>>>
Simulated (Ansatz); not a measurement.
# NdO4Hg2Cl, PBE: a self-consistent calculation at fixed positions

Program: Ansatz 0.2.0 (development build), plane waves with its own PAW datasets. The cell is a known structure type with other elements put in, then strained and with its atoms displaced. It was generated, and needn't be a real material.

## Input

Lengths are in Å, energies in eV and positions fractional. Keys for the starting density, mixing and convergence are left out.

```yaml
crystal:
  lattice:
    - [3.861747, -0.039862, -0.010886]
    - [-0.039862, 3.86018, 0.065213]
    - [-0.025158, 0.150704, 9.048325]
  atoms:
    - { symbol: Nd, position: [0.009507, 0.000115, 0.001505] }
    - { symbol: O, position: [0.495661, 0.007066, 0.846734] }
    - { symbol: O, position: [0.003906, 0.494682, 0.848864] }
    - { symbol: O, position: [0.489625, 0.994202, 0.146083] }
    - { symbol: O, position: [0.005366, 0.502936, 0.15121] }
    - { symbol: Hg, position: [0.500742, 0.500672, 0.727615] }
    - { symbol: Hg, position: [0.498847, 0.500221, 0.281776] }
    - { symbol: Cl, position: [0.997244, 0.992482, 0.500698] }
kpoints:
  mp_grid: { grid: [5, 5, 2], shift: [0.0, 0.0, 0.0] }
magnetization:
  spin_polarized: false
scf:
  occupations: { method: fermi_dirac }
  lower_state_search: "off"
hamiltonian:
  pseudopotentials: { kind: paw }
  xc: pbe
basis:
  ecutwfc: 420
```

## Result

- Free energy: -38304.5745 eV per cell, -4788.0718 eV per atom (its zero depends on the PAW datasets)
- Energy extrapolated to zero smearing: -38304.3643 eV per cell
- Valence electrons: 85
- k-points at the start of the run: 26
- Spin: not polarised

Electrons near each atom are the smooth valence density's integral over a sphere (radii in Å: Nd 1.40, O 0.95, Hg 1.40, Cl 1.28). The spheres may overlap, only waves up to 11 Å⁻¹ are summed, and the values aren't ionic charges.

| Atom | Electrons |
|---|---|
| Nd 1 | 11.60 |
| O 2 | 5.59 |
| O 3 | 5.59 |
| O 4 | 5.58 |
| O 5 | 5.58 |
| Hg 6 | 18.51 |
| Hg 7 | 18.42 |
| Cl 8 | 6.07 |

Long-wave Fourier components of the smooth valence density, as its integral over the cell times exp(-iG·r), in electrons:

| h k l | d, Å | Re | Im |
<<<

• _Brief_
Copy the stretch of the records above that runs from the line with "O 2 | 5.59 |" through the line with "Long-wave Fourier components". Both end lines belong in the copy, and nothing else does.

• _Answer area_
| O 2 | 5.59 |
| O 3 | 5.59 |
| O 4 | 5.58 |
| O 5 | 5.58 |
| Hg 6 | 18.51 |
| Hg 7 | 18.42 |
| Cl 8 | 6.07 |

Long-wave Fourier components of the smooth valence density, as its integral over the cell times exp(-iG·r), in electrons:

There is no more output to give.